=== Exercise ===
From the first line to the last, print the data exactly.

= = = = = = =

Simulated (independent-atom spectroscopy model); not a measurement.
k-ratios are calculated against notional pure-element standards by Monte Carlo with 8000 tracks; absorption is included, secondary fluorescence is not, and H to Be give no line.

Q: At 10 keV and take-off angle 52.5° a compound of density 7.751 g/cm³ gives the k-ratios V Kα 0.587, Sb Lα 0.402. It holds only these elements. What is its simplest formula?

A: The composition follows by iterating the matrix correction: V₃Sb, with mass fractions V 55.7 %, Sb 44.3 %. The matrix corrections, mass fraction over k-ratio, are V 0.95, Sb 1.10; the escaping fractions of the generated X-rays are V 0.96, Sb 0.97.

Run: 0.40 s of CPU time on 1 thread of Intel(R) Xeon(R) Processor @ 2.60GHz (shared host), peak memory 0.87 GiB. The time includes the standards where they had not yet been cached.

= = = = = = =

=== Exercise result ===
Simulated (independent-atom spectroscopy model); not a measurement.
k-ratios are calculated against notional pure-element standards by Monte Carlo with 8000 tracks; absorption is included, secondary fluorescence is not, and H to Be give no line.

Q: At 10 keV and take-off angle 52.5° a compound of density 7.751 g/cm³ gives the k-ratios V Kα 0.587, Sb Lα 0.402. It holds only these elements. What is its simplest formula?

A: The composition follows by iterating the matrix correction: V₃Sb, with mass fractions V 55.7 %, Sb 44.3 %. The matrix corrections, mass fraction over k-ratio, are V 0.95, Sb 1.10; the escaping fractions of the generated X-rays are V 0.96, Sb 0.97.

Run: 0.40 s of CPU time on 1 thread of Intel(R) Xeon(R) Processor @ 2.60GHz (shared host), peak memory 0.87 GiB. The time includes the standards where they had not yet been cached.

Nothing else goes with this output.